* * * * * * *

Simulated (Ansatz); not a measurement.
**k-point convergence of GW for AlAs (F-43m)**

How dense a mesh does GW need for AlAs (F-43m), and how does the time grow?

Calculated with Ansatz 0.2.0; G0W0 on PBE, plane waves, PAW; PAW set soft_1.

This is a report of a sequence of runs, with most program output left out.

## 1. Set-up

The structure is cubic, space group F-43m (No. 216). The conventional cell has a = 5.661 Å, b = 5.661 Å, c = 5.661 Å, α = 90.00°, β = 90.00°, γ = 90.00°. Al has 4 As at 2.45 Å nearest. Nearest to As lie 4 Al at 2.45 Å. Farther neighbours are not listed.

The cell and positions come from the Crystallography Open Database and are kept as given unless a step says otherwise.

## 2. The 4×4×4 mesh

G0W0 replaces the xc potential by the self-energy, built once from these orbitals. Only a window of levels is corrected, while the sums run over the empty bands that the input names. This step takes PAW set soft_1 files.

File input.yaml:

* * * * * * *

Exercise: Take the lines from the start of the records through the line holding "The structure is", both included, and please print them exactly, with nothing else.

Your solution:
Simulated (Ansatz); not a measurement.
**k-point convergence of GW for AlAs (F-43m)**

How dense a mesh does GW need for AlAs (F-43m), and how does the time grow?

Calculated with Ansatz 0.2.0; G0W0 on PBE, plane waves, PAW; PAW set soft_1.

This is a report of a sequence of runs, with most program output left out.

## 1. Set-up

The structure is cubic, space group F-43m (No. 216). The conventional cell has a = 5.661 Å, b = 5.661 Å, c = 5.661 Å, α = 90.00°, β = 90.00°, γ = 90.00°. Al has 4 As at 2.45 Å nearest. Nearest to As lie 4 Al at 2.45 Å. Farther neighbours are not listed.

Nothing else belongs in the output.